Data to examine Block Start

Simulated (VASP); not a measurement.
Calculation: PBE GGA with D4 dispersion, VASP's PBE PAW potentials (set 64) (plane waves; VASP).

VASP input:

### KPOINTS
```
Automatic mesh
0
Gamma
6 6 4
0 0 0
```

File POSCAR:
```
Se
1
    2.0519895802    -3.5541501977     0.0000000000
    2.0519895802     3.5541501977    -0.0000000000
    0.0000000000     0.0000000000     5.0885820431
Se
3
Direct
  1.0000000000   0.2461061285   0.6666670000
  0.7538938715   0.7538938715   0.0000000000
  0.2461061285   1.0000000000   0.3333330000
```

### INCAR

Data to examine Block End

- _Activity_
Each entry above has to be transcribed exactly as it appears.

- _Written reply_
Simulated (VASP); not a measurement.
Calculation: PBE GGA with D4 dispersion, VASP's PBE PAW potentials (set 64) (plane waves; VASP).

VASP input:

### KPOINTS
```
Automatic mesh
0
Gamma
6 6 4
0 0 0
```

File POSCAR:
```
Se
1
    2.0519895802    -3.5541501977     0.0000000000
    2.0519895802     3.5541501977    -0.0000000000
    0.0000000000     0.0000000000     5.0885820431
Se
3
Direct
  1.0000000000   0.2461061285   0.6666670000
  0.7538938715   0.7538938715   0.0000000000
  0.2461061285   1.0000000000   0.3333330000
```

### INCAR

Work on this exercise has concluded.